## Work task
Type out each entry exactly.

## Data provided
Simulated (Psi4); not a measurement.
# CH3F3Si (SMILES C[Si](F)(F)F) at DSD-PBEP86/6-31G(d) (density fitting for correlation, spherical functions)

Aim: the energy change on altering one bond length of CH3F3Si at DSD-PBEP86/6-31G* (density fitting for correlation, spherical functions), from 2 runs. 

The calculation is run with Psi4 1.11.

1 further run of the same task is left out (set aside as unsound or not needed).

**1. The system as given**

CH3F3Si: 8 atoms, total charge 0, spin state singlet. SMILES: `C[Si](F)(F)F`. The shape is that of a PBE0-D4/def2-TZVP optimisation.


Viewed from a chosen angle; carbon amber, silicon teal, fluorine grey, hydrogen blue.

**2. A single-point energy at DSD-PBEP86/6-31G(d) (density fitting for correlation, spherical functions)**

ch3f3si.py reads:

## Response area
Simulated (Psi4); not a measurement.
# CH3F3Si (SMILES C[Si](F)(F)F) at DSD-PBEP86/6-31G(d) (density fitting for correlation, spherical functions)

Aim: the energy change on altering one bond length of CH3F3Si at DSD-PBEP86/6-31G* (density fitting for correlation, spherical functions), from 2 runs. 

The calculation is run with Psi4 1.11.

1 further run of the same task is left out (set aside as unsound or not needed).

**1. The system as given**

CH3F3Si: 8 atoms, total charge 0, spin state singlet. SMILES: `C[Si](F)(F)F`. The shape is that of a PBE0-D4/def2-TZVP optimisation.


Viewed from a chosen angle; carbon amber, silicon teal, fluorine grey, hydrogen blue.

**2. A single-point energy at DSD-PBEP86/6-31G(d) (density fitting for correlation, spherical functions)**

ch3f3si.py reads:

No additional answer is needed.